* Work instruction: The task calls for every line of the data to be repeated exactly.

[Opening Source material section]
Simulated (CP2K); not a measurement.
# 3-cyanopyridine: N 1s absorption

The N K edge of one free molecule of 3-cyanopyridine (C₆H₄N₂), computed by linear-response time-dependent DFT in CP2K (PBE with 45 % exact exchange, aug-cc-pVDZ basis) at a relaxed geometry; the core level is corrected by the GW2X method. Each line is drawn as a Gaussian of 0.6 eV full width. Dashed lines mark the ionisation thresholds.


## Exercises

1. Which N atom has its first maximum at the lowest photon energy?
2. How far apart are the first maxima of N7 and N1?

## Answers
[Closing Source material section]

* Written answer:
Simulated (CP2K); not a measurement.
# 3-cyanopyridine: N 1s absorption

The N K edge of one free molecule of 3-cyanopyridine (C₆H₄N₂), computed by linear-response time-dependent DFT in CP2K (PBE with 45 % exact exchange, aug-cc-pVDZ basis) at a relaxed geometry; the core level is corrected by the GW2X method. Each line is drawn as a Gaussian of 0.6 eV full width. Dashed lines mark the ionisation thresholds.


## Exercises

1. Which N atom has its first maximum at the lowest photon energy?
2. How far apart are the first maxima of N7 and N1?

## Answers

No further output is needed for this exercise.